EXTRACTED DATA —
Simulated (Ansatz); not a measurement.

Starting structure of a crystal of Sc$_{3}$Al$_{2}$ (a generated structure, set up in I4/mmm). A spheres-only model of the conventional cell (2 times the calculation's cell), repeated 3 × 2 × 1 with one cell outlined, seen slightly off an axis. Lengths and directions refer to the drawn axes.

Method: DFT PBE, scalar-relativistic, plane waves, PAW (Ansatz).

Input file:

ACTIVITY —
Print every record above exactly as it appears.

ANSWER AREA —
Simulated (Ansatz); not a measurement.

Starting structure of a crystal of Sc$_{3}$Al$_{2}$ (a generated structure, set up in I4/mmm). A spheres-only model of the conventional cell (2 times the calculation's cell), repeated 3 × 2 × 1 with one cell outlined, seen slightly off an axis. Lengths and directions refer to the drawn axes.

Method: DFT PBE, scalar-relativistic, plane waves, PAW (Ansatz).

Input file:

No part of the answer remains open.